■ ACTIVITY: Write out, without any change, the lines in the material below that run from the line with "An orthographic ball-and-stick" through the line with "Answer: A carbon", both included.

■ SOURCE INFORMATION:
○ ○ ○ ○ ○

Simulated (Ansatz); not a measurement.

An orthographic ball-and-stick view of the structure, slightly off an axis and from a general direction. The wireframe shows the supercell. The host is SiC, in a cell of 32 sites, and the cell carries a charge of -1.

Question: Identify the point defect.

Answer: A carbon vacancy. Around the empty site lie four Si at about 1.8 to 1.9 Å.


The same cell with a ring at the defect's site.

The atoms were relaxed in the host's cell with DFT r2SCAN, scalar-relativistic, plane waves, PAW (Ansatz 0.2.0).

○ ○ ○ ○ ○

■ EXERCISE SOLUTION:
An orthographic ball-and-stick view of the structure, slightly off an axis and from a general direction. The wireframe shows the supercell. The host is SiC, in a cell of 32 sites, and the cell carries a charge of -1.

Question: Identify the point defect.

Answer: A carbon vacancy. Around the empty site lie four Si at about 1.8 to 1.9 Å.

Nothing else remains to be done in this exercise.